____ Recorded data

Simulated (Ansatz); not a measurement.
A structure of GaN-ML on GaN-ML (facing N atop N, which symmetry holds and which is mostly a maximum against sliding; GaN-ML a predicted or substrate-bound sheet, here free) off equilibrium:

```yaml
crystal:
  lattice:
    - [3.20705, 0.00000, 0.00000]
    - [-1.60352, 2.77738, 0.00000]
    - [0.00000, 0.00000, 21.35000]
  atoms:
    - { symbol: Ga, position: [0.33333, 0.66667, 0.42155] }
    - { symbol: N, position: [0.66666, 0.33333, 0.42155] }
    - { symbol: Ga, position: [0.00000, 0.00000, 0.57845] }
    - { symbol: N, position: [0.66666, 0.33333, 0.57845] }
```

________

- [Requirement] Exactly as it appears above, retype the material in full.

- [Written solution]
Simulated (Ansatz); not a measurement.
A structure of GaN-ML on GaN-ML (facing N atop N, which symmetry holds and which is mostly a maximum against sliding; GaN-ML a predicted or substrate-bound sheet, here free) off equilibrium:

```yaml
crystal:
  lattice:
    - [3.20705, 0.00000, 0.00000]
    - [-1.60352, 2.77738, 0.00000]
    - [0.00000, 0.00000, 21.35000]
  atoms:
    - { symbol: Ga, position: [0.33333, 0.66667, 0.42155] }
    - { symbol: N, position: [0.66666, 0.33333, 0.42155] }
    - { symbol: Ga, position: [0.00000, 0.00000, 0.57845] }
    - { symbol: N, position: [0.66666, 0.33333, 0.57845] }
```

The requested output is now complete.